§ Assignment
Once the line containing "# Hg: energies, forces" is found in the entries below, reproduce it and every line after it, stopping at and including the line containing "Ansatz 0.2.0; DFT"; reproduce nothing else, and keep each line exact.

§ Dataset excerpts
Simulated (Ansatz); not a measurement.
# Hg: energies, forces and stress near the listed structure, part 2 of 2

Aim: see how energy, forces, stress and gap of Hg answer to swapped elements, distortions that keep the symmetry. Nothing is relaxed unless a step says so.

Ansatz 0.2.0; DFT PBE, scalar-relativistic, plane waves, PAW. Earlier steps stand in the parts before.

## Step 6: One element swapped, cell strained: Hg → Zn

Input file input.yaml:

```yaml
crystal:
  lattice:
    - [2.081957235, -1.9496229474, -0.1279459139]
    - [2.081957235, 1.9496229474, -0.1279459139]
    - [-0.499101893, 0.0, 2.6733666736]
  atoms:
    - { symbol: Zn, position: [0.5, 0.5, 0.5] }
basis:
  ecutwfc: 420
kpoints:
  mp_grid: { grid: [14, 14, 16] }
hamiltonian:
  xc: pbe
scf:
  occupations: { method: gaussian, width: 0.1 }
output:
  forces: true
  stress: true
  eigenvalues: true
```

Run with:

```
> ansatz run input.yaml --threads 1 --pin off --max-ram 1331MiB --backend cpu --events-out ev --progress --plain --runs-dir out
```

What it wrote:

§ Answer section
# Hg: energies, forces and stress near the listed structure, part 2 of 2

Aim: see how energy, forces, stress and gap of Hg answer to swapped elements, distortions that keep the symmetry. Nothing is relaxed unless a step says so.

Ansatz 0.2.0; DFT PBE, scalar-relativistic, plane waves, PAW. Earlier steps stand in the parts before.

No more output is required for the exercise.